#### Work instruction:
Up to and including the line that contains "### 1 The cell of the first run", repeat each line of the data exactly, starting from the first.

***

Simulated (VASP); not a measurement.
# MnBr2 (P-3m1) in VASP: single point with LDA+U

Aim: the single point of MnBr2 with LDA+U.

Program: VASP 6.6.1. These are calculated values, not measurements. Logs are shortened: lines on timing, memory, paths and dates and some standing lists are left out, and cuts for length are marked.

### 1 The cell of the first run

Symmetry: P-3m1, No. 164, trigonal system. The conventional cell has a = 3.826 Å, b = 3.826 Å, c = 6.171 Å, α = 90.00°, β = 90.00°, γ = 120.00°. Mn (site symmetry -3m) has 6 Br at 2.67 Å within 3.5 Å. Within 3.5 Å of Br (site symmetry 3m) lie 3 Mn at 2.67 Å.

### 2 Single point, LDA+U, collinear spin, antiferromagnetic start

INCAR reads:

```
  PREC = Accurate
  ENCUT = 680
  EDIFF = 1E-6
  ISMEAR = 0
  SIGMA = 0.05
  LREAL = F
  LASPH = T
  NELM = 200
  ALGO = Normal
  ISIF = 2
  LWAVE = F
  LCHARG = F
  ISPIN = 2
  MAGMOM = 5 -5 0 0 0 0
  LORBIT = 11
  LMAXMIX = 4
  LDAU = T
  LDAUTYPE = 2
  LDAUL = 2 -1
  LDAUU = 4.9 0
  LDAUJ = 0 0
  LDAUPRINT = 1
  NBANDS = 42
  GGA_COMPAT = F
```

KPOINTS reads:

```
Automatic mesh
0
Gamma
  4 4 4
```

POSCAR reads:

***

#### Task solution:
Simulated (VASP); not a measurement.
# MnBr2 (P-3m1) in VASP: single point with LDA+U

Aim: the single point of MnBr2 with LDA+U.

Program: VASP 6.6.1. These are calculated values, not measurements. Logs are shortened: lines on timing, memory, paths and dates and some standing lists are left out, and cuts for length are marked.

### 1 The cell of the first run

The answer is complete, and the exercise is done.